Please retype the entries below exactly as they are written.

RECORDS SHOWN

[Start of Attachment]

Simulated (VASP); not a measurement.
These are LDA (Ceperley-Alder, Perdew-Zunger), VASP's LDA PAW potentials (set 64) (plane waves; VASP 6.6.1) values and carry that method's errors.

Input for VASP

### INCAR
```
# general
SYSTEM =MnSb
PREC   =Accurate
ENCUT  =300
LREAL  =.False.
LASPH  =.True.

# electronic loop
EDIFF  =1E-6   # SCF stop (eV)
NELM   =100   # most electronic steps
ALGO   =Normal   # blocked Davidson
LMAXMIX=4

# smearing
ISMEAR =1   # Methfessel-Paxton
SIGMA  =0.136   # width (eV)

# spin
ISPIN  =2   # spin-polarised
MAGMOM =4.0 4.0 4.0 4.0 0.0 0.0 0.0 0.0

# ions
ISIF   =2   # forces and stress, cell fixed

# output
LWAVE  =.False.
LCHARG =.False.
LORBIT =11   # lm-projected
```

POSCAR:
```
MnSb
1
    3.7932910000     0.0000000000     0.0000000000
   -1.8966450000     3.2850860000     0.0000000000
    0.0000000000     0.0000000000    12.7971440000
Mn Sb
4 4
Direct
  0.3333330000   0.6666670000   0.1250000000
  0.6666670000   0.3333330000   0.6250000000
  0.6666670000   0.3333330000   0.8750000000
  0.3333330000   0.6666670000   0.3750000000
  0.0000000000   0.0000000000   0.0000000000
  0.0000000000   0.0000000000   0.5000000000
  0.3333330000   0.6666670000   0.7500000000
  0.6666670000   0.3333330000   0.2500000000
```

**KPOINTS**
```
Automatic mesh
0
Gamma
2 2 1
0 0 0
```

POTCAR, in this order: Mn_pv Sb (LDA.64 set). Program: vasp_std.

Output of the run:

[End of Attachment]

EXERCISE RESPONSE
Simulated (VASP); not a measurement.
These are LDA (Ceperley-Alder, Perdew-Zunger), VASP's LDA PAW potentials (set 64) (plane waves; VASP 6.6.1) values and carry that method's errors.

Input for VASP

### INCAR
```
# general
SYSTEM =MnSb
PREC   =Accurate
ENCUT  =300
LREAL  =.False.
LASPH  =.True.

# electronic loop
EDIFF  =1E-6   # SCF stop (eV)
NELM   =100   # most electronic steps
ALGO   =Normal   # blocked Davidson
LMAXMIX=4

# smearing
ISMEAR =1   # Methfessel-Paxton
SIGMA  =0.136   # width (eV)

# spin
ISPIN  =2   # spin-polarised
MAGMOM =4.0 4.0 4.0 4.0 0.0 0.0 0.0 0.0

# ions
ISIF   =2   # forces and stress, cell fixed

# output
LWAVE  =.False.
LCHARG =.False.
LORBIT =11   # lm-projected
```

POSCAR:
```
MnSb
1
    3.7932910000     0.0000000000     0.0000000000
   -1.8966450000     3.2850860000     0.0000000000
    0.0000000000     0.0000000000    12.7971440000
Mn Sb
4 4
Direct
  0.3333330000   0.6666670000   0.1250000000
  0.6666670000   0.3333330000   0.6250000000
  0.6666670000   0.3333330000   0.8750000000
  0.3333330000   0.6666670000   0.3750000000
  0.0000000000   0.0000000000   0.0000000000
  0.0000000000   0.0000000000   0.5000000000
  0.3333330000   0.6666670000   0.7500000000
  0.6666670000   0.3333330000   0.2500000000
```

**KPOINTS**
```
Automatic mesh
0
Gamma
2 2 1
0 0 0
```

POTCAR, in this order: Mn_pv Sb (LDA.64 set). Program: vasp_std.

Output of the run:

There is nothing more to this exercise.